## INFORMATION SHOWN
- Opening Delimiter -

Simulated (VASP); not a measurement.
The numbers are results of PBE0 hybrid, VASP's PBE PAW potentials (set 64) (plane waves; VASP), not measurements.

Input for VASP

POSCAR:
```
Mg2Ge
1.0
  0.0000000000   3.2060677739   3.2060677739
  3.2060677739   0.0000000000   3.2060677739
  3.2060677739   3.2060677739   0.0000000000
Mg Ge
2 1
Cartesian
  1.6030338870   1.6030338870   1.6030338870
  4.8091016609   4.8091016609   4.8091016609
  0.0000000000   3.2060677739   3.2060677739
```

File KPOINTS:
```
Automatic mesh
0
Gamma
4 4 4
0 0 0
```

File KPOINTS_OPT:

- Closing Delimiter -

## WORK REQUEST
The job here is to write out all the entries again exactly.

## WORKED SOLUTION
Simulated (VASP); not a measurement.
The numbers are results of PBE0 hybrid, VASP's PBE PAW potentials (set 64) (plane waves; VASP), not measurements.

Input for VASP

POSCAR:
```
Mg2Ge
1.0
  0.0000000000   3.2060677739   3.2060677739
  3.2060677739   0.0000000000   3.2060677739
  3.2060677739   3.2060677739   0.0000000000
Mg Ge
2 1
Cartesian
  1.6030338870   1.6030338870   1.6030338870
  4.8091016609   4.8091016609   4.8091016609
  0.0000000000   3.2060677739   3.2060677739
```

File KPOINTS:
```
Automatic mesh
0
Gamma
4 4 4
0 0 0
```

File KPOINTS_OPT:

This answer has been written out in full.